>>>>>
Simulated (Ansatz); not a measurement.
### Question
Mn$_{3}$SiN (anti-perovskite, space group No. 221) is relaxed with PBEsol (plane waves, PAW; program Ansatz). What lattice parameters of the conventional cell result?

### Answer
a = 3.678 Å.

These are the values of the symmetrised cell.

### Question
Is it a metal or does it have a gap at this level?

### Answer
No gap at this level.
<<<<<

** Assignment **
Reproduce the listing exactly. Every line stays as it is.

** Exercise result **
Simulated (Ansatz); not a measurement.
### Question
Mn$_{3}$SiN (anti-perovskite, space group No. 221) is relaxed with PBEsol (plane waves, PAW; program Ansatz). What lattice parameters of the conventional cell result?

### Answer
a = 3.678 Å.

These are the values of the symmetrised cell.

### Question
Is it a metal or does it have a gap at this level?

### Answer
No gap at this level.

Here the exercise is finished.